• Information shown:
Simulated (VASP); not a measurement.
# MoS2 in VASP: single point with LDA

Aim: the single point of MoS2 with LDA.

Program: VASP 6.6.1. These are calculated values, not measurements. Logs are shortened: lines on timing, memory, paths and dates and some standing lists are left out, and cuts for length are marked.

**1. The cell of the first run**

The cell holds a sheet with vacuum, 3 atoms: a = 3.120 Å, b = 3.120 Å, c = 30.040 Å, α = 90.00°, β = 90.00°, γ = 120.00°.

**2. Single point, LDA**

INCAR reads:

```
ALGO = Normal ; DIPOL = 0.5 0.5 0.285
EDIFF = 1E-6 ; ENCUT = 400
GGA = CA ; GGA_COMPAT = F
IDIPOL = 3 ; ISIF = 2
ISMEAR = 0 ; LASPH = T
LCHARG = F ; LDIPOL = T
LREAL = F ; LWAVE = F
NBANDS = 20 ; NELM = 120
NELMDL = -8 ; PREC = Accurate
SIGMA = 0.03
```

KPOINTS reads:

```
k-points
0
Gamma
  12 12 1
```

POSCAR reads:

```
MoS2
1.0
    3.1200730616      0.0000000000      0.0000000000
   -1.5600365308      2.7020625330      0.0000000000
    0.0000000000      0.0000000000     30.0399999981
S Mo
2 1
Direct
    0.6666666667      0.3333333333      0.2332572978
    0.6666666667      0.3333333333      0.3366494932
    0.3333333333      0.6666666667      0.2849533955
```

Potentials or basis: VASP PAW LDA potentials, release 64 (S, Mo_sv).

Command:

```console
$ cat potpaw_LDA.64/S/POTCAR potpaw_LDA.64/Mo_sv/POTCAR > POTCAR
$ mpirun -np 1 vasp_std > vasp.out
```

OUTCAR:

• Action item: Everything from the first line of the records above through the line containing "the first run**" should be restated word for word; leave out all other lines.

• Answer box:
Simulated (VASP); not a measurement.
# MoS2 in VASP: single point with LDA

Aim: the single point of MoS2 with LDA.

Program: VASP 6.6.1. These are calculated values, not measurements. Logs are shortened: lines on timing, memory, paths and dates and some standing lists are left out, and cuts for length are marked.

**1. The cell of the first run**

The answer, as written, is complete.